Assignment:
Take the listing and print it in full, exactly as given.

===== Exercise data =====

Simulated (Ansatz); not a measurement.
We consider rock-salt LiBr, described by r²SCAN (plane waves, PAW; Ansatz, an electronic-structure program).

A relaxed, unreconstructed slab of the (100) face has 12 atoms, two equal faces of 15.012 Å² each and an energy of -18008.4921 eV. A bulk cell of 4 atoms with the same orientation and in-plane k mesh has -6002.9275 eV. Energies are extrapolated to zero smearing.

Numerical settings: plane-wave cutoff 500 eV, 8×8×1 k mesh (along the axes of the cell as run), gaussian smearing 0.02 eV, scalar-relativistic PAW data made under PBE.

=====

Response:
Simulated (Ansatz); not a measurement.
We consider rock-salt LiBr, described by r²SCAN (plane waves, PAW; Ansatz, an electronic-structure program).

A relaxed, unreconstructed slab of the (100) face has 12 atoms, two equal faces of 15.012 Å² each and an energy of -18008.4921 eV. A bulk cell of 4 atoms with the same orientation and in-plane k mesh has -6002.9275 eV. Energies are extrapolated to zero smearing.

Numerical settings: plane-wave cutoff 500 eV, 8×8×1 k mesh (along the axes of the cell as run), gaussian smearing 0.02 eV, scalar-relativistic PAW data made under PBE.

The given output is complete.